Assignment: All of the data must be returned exactly as given.

● ● ●

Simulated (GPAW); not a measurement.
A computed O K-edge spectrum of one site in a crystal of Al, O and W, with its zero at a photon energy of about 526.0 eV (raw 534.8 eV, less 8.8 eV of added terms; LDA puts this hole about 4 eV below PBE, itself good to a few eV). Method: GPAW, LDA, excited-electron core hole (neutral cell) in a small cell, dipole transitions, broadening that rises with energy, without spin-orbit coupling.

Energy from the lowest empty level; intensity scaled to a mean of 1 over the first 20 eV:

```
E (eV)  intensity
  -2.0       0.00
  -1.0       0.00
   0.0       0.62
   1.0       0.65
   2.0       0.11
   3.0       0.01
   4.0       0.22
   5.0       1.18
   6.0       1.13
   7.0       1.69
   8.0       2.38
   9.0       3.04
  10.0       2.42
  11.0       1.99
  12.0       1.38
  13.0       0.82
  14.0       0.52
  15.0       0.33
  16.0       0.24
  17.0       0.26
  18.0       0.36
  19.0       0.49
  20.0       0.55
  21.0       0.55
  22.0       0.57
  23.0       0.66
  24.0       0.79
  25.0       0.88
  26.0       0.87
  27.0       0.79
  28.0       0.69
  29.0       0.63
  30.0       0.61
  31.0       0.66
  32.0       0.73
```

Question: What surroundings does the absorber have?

● ● ●

Answer section:
Simulated (GPAW); not a measurement.
A computed O K-edge spectrum of one site in a crystal of Al, O and W, with its zero at a photon energy of about 526.0 eV (raw 534.8 eV, less 8.8 eV of added terms; LDA puts this hole about 4 eV below PBE, itself good to a few eV). Method: GPAW, LDA, excited-electron core hole (neutral cell) in a small cell, dipole transitions, broadening that rises with energy, without spin-orbit coupling.

Energy from the lowest empty level; intensity scaled to a mean of 1 over the first 20 eV:

```
E (eV)  intensity
  -2.0       0.00
  -1.0       0.00
   0.0       0.62
   1.0       0.65
   2.0       0.11
   3.0       0.01
   4.0       0.22
   5.0       1.18
   6.0       1.13
   7.0       1.69
   8.0       2.38
   9.0       3.04
  10.0       2.42
  11.0       1.99
  12.0       1.38
  13.0       0.82
  14.0       0.52
  15.0       0.33
  16.0       0.24
  17.0       0.26
  18.0       0.36
  19.0       0.49
  20.0       0.55
  21.0       0.55
  22.0       0.57
  23.0       0.66
  24.0       0.79
  25.0       0.88
  26.0       0.87
  27.0       0.79
  28.0       0.69
  29.0       0.63
  30.0       0.61
  31.0       0.66
  32.0       0.73
```

Question: What surroundings does the absorber have?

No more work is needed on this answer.